*** Provided data ***

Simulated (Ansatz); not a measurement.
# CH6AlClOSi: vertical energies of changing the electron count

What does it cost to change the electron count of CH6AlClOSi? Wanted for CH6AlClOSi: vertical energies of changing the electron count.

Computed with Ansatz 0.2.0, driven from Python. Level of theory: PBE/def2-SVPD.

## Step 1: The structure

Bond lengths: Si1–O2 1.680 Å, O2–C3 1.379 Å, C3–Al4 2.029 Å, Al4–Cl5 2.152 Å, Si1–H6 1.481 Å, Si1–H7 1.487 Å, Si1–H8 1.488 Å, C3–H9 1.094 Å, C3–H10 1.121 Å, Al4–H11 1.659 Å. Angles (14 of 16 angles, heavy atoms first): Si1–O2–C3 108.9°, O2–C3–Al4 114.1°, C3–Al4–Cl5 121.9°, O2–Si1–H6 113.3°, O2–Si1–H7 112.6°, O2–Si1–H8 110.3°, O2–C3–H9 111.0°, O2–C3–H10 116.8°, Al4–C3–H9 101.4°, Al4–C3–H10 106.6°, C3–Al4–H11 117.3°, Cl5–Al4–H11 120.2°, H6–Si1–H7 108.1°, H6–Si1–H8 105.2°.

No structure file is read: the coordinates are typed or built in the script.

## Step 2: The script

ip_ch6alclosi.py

*** End of Provided data ***

Work item => For the listing above, print only the lines starting at the line containing "Computed with Ansatz" and ending at the line containing "## Step 2: The script", exactly, both included.

Written response =>
Computed with Ansatz 0.2.0, driven from Python. Level of theory: PBE/def2-SVPD.

## Step 1: The structure

Bond lengths: Si1–O2 1.680 Å, O2–C3 1.379 Å, C3–Al4 2.029 Å, Al4–Cl5 2.152 Å, Si1–H6 1.481 Å, Si1–H7 1.487 Å, Si1–H8 1.488 Å, C3–H9 1.094 Å, C3–H10 1.121 Å, Al4–H11 1.659 Å. Angles (14 of 16 angles, heavy atoms first): Si1–O2–C3 108.9°, O2–C3–Al4 114.1°, C3–Al4–Cl5 121.9°, O2–Si1–H6 113.3°, O2–Si1–H7 112.6°, O2–Si1–H8 110.3°, O2–C3–H9 111.0°, O2–C3–H10 116.8°, Al4–C3–H9 101.4°, Al4–C3–H10 106.6°, C3–Al4–H11 117.3°, Cl5–Al4–H11 120.2°, H6–Si1–H7 108.1°, H6–Si1–H8 105.2°.

No structure file is read: the coordinates are typed or built in the script.

## Step 2: The script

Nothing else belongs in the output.